Work request: Lines from the top of the listing down to the one with "POTCAR, in this", inclusive, are to be copied exactly.

Extracted information:
+++++
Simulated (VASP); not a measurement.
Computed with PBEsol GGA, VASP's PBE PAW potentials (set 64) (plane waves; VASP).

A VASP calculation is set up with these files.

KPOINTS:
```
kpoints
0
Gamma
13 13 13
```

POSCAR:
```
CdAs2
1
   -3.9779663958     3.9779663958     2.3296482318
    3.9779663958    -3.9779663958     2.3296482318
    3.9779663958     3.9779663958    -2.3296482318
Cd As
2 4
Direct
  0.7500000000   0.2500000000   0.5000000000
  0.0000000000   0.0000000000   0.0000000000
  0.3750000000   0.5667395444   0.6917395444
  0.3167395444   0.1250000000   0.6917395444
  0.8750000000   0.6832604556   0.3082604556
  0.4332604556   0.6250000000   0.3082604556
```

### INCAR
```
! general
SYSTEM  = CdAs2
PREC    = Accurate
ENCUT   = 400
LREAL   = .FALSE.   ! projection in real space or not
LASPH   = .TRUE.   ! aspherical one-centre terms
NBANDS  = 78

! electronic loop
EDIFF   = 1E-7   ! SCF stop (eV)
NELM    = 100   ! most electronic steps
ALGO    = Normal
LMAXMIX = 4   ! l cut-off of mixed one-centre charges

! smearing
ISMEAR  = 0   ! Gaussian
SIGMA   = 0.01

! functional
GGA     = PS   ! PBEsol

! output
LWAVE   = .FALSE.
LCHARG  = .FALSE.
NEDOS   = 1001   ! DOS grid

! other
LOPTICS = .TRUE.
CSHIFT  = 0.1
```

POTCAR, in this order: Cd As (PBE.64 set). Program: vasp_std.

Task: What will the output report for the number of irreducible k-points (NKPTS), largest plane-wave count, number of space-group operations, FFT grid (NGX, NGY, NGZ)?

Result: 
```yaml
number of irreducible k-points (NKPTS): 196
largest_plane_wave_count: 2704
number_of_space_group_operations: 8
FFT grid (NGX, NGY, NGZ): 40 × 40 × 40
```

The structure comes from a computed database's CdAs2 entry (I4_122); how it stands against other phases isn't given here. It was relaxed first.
+++++

Exercise output:
Simulated (VASP); not a measurement.
Computed with PBEsol GGA, VASP's PBE PAW potentials (set 64) (plane waves; VASP).

A VASP calculation is set up with these files.

KPOINTS:
```
kpoints
0
Gamma
13 13 13
```

POSCAR:
```
CdAs2
1
   -3.9779663958     3.9779663958     2.3296482318
    3.9779663958    -3.9779663958     2.3296482318
    3.9779663958     3.9779663958    -2.3296482318
Cd As
2 4
Direct
  0.7500000000   0.2500000000   0.5000000000
  0.0000000000   0.0000000000   0.0000000000
  0.3750000000   0.5667395444   0.6917395444
  0.3167395444   0.1250000000   0.6917395444
  0.8750000000   0.6832604556   0.3082604556
  0.4332604556   0.6250000000   0.3082604556
```

### INCAR
```
! general
SYSTEM  = CdAs2
PREC    = Accurate
ENCUT   = 400
LREAL   = .FALSE.   ! projection in real space or not
LASPH   = .TRUE.   ! aspherical one-centre terms
NBANDS  = 78

! electronic loop
EDIFF   = 1E-7   ! SCF stop (eV)
NELM    = 100   ! most electronic steps
ALGO    = Normal
LMAXMIX = 4   ! l cut-off of mixed one-centre charges

! smearing
ISMEAR  = 0   ! Gaussian
SIGMA   = 0.01

! functional
GGA     = PS   ! PBEsol

! output
LWAVE   = .FALSE.
LCHARG  = .FALSE.
NEDOS   = 1001   ! DOS grid

! other
LOPTICS = .TRUE.
CSHIFT  = 0.1
```

POTCAR, in this order: Cd As (PBE.64 set). Program: vasp_std.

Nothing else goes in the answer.